►
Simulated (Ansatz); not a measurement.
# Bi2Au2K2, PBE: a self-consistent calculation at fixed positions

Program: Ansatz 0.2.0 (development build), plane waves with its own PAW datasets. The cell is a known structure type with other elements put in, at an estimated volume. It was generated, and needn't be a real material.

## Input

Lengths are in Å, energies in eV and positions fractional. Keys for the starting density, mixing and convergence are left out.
◄

• _Work item_: Could you repeat every record above exactly as it stands?

• _Response box_:
Simulated (Ansatz); not a measurement.
# Bi2Au2K2, PBE: a self-consistent calculation at fixed positions

Program: Ansatz 0.2.0 (development build), plane waves with its own PAW datasets. The cell is a known structure type with other elements put in, at an estimated volume. It was generated, and needn't be a real material.

## Input

Lengths are in Å, energies in eV and positions fractional. Keys for the starting density, mixing and convergence are left out.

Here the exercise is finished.